_Work item_. Under this task are some entries; return every one of them exactly.

☆ ☆ ☆ ☆ ☆
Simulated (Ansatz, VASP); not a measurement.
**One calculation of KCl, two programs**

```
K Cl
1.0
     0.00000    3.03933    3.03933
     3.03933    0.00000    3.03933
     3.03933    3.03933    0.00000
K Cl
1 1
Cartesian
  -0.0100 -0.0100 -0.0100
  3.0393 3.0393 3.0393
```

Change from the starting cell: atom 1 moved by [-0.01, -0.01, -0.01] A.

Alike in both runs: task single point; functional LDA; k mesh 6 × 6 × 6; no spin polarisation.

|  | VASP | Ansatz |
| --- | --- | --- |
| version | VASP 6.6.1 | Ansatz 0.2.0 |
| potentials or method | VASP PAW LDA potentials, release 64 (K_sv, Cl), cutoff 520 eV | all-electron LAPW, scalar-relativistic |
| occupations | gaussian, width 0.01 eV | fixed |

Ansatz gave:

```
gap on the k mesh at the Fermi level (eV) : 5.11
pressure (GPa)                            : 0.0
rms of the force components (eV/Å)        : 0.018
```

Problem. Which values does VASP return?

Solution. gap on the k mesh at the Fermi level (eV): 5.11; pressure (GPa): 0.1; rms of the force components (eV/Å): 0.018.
☆ ☆ ☆ ☆ ☆

_Task solution_.
Simulated (Ansatz, VASP); not a measurement.
**One calculation of KCl, two programs**

```
K Cl
1.0
     0.00000    3.03933    3.03933
     3.03933    0.00000    3.03933
     3.03933    3.03933    0.00000
K Cl
1 1
Cartesian
  -0.0100 -0.0100 -0.0100
  3.0393 3.0393 3.0393
```

Change from the starting cell: atom 1 moved by [-0.01, -0.01, -0.01] A.

Alike in both runs: task single point; functional LDA; k mesh 6 × 6 × 6; no spin polarisation.

|  | VASP | Ansatz |
| --- | --- | --- |
| version | VASP 6.6.1 | Ansatz 0.2.0 |
| potentials or method | VASP PAW LDA potentials, release 64 (K_sv, Cl), cutoff 520 eV | all-electron LAPW, scalar-relativistic |
| occupations | gaussian, width 0.01 eV | fixed |

Ansatz gave:

```
gap on the k mesh at the Fermi level (eV) : 5.11
pressure (GPa)                            : 0.0
rms of the force components (eV/Å)        : 0.018
```

Problem. Which values does VASP return?

Solution. gap on the k mesh at the Fermi level (eV): 5.11; pressure (GPa): 0.1; rms of the force components (eV/Å): 0.018.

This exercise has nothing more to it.